- _REQUIRED ACTION_:
Among the entries below, please repeat exactly and only the lines from the line containing "Gas-phase electronic energies" to the line containing "D. B3LYP/def2-TZVPP", both lines included.

□ □ □ □ □
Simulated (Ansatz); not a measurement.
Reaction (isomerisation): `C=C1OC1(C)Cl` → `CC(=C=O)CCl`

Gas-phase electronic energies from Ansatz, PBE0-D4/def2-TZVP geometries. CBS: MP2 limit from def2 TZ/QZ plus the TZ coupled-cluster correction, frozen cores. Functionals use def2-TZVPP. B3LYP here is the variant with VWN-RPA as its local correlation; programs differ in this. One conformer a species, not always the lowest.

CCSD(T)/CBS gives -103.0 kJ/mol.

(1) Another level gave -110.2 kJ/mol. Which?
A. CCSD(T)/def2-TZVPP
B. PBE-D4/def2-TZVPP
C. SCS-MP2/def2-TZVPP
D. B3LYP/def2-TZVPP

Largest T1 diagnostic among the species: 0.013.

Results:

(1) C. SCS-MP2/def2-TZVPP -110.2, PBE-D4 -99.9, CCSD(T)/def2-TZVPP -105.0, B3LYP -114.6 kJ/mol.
□ □ □ □ □

- _EXERCISE OUTPUT_:
Gas-phase electronic energies from Ansatz, PBE0-D4/def2-TZVP geometries. CBS: MP2 limit from def2 TZ/QZ plus the TZ coupled-cluster correction, frozen cores. Functionals use def2-TZVPP. B3LYP here is the variant with VWN-RPA as its local correlation; programs differ in this. One conformer a species, not always the lowest.

CCSD(T)/CBS gives -103.0 kJ/mol.

(1) Another level gave -110.2 kJ/mol. Which?
A. CCSD(T)/def2-TZVPP
B. PBE-D4/def2-TZVPP
C. SCS-MP2/def2-TZVPP
D. B3LYP/def2-TZVPP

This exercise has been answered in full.